Starting with the first line of the data that follows, transcribe every line verbatim until the line containing "system as given**" has been transcribed.

* _Data excerpts_

********************

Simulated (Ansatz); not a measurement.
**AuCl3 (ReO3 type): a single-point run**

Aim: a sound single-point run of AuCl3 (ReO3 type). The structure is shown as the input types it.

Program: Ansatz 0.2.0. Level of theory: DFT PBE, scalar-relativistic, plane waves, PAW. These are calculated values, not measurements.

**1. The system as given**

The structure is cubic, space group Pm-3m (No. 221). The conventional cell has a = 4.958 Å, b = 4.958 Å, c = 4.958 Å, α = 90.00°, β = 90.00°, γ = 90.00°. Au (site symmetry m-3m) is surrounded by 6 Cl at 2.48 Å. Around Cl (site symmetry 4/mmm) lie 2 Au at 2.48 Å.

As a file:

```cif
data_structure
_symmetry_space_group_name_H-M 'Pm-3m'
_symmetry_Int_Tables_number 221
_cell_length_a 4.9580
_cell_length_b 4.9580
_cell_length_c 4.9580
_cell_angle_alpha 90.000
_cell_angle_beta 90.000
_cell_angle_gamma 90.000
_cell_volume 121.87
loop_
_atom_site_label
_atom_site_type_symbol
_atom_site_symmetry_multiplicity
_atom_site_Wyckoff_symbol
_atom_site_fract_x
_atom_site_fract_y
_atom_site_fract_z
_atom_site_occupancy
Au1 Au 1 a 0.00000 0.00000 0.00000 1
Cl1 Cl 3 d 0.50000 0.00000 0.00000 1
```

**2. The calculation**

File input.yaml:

********************

* _Solution_
Simulated (Ansatz); not a measurement.
**AuCl3 (ReO3 type): a single-point run**

Aim: a sound single-point run of AuCl3 (ReO3 type). The structure is shown as the input types it.

Program: Ansatz 0.2.0. Level of theory: DFT PBE, scalar-relativistic, plane waves, PAW. These are calculated values, not measurements.

**1. The system as given**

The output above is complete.